TASK ITEM> Up to and including the line with "Answer. From −105.9", return every line from the start of the entries below exactly.

DATA SHOWN>
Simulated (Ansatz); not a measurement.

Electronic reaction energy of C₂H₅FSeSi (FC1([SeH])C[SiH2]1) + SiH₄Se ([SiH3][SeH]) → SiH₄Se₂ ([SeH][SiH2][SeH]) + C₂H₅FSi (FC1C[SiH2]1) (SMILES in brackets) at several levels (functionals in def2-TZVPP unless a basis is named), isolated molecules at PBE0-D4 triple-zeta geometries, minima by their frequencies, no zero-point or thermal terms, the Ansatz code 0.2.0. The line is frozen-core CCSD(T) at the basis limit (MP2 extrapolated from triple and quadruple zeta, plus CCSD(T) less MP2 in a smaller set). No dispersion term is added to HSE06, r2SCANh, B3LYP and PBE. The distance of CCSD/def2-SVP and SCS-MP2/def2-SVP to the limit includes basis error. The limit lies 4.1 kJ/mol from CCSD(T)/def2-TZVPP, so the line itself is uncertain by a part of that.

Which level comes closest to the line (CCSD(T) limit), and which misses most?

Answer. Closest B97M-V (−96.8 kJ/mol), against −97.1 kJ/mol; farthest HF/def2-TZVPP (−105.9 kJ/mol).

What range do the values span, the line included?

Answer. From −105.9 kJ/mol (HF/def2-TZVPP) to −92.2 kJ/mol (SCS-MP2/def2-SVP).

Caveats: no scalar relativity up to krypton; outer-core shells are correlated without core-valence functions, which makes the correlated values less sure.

EXERCISE OUTPUT>
Simulated (Ansatz); not a measurement.

Electronic reaction energy of C₂H₅FSeSi (FC1([SeH])C[SiH2]1) + SiH₄Se ([SiH3][SeH]) → SiH₄Se₂ ([SeH][SiH2][SeH]) + C₂H₅FSi (FC1C[SiH2]1) (SMILES in brackets) at several levels (functionals in def2-TZVPP unless a basis is named), isolated molecules at PBE0-D4 triple-zeta geometries, minima by their frequencies, no zero-point or thermal terms, the Ansatz code 0.2.0. The line is frozen-core CCSD(T) at the basis limit (MP2 extrapolated from triple and quadruple zeta, plus CCSD(T) less MP2 in a smaller set). No dispersion term is added to HSE06, r2SCANh, B3LYP and PBE. The distance of CCSD/def2-SVP and SCS-MP2/def2-SVP to the limit includes basis error. The limit lies 4.1 kJ/mol from CCSD(T)/def2-TZVPP, so the line itself is uncertain by a part of that.

Which level comes closest to the line (CCSD(T) limit), and which misses most?

Answer. Closest B97M-V (−96.8 kJ/mol), against −97.1 kJ/mol; farthest HF/def2-TZVPP (−105.9 kJ/mol).

What range do the values span, the line included?

Answer. From −105.9 kJ/mol (HF/def2-TZVPP) to −92.2 kJ/mol (SCS-MP2/def2-SVP).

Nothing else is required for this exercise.